##########

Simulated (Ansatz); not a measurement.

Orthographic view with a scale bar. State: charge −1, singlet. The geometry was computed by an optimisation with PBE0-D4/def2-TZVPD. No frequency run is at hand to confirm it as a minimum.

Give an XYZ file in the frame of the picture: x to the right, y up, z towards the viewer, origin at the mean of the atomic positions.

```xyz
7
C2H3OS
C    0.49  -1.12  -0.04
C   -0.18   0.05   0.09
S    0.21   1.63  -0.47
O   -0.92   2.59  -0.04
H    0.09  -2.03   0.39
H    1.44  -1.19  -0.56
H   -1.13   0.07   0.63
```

##########

§ Work task
All that is needed is the opening run of the data, given again exactly: please include every line from the first through the line with "Orthographic view with", both ends kept.

§ Exercise answer
Simulated (Ansatz); not a measurement.

Orthographic view with a scale bar. State: charge −1, singlet. The geometry was computed by an optimisation with PBE0-D4/def2-TZVPD. No frequency run is at hand to confirm it as a minimum.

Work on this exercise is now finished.